◆ **Work task**
Return all of the entries exactly, with nothing added or left out.

※
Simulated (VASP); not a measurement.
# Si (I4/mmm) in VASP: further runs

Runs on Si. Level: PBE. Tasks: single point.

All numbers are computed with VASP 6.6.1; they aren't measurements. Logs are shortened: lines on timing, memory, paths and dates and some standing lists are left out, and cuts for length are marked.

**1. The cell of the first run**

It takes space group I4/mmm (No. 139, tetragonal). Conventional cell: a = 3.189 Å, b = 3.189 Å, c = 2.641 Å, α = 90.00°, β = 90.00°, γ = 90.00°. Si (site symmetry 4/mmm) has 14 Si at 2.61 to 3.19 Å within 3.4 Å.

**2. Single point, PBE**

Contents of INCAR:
※

◆ **Response area**
Simulated (VASP); not a measurement.
# Si (I4/mmm) in VASP: further runs

Runs on Si. Level: PBE. Tasks: single point.

All numbers are computed with VASP 6.6.1; they aren't measurements. Logs are shortened: lines on timing, memory, paths and dates and some standing lists are left out, and cuts for length are marked.

**1. The cell of the first run**

It takes space group I4/mmm (No. 139, tetragonal). Conventional cell: a = 3.189 Å, b = 3.189 Å, c = 2.641 Å, α = 90.00°, β = 90.00°, γ = 90.00°. Si (site symmetry 4/mmm) has 14 Si at 2.61 to 3.19 Å within 3.4 Å.

**2. Single point, PBE**

Contents of INCAR:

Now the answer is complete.